▬▬▬▬▬▬

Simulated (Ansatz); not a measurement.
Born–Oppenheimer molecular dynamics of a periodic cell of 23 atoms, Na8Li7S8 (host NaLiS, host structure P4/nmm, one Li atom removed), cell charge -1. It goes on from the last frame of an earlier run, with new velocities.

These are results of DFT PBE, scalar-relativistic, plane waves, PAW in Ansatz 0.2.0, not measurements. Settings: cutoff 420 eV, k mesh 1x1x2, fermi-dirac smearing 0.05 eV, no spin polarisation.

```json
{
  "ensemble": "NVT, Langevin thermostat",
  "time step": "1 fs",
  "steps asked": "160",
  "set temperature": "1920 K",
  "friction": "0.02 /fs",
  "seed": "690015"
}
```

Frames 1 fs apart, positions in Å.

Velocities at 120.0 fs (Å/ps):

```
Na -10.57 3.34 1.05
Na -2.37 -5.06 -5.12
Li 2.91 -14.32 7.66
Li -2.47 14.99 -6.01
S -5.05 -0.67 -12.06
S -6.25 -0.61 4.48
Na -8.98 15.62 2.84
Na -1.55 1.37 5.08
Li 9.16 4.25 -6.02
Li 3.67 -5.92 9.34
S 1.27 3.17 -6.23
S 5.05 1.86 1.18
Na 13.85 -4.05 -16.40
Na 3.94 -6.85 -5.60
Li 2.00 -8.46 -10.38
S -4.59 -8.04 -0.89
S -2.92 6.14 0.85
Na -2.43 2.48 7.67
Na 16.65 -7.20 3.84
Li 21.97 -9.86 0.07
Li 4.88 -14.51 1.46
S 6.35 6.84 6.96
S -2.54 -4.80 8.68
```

▬▬▬▬▬▬

Print the lines above, unchanged, from the start of the records to the line with "Born–Oppenheimer molecular dynamics", including that final line.

Simulated (Ansatz); not a measurement.
Born–Oppenheimer molecular dynamics of a periodic cell of 23 atoms, Na8Li7S8 (host NaLiS, host structure P4/nmm, one Li atom removed), cell charge -1. It goes on from the last frame of an earlier run, with new velocities.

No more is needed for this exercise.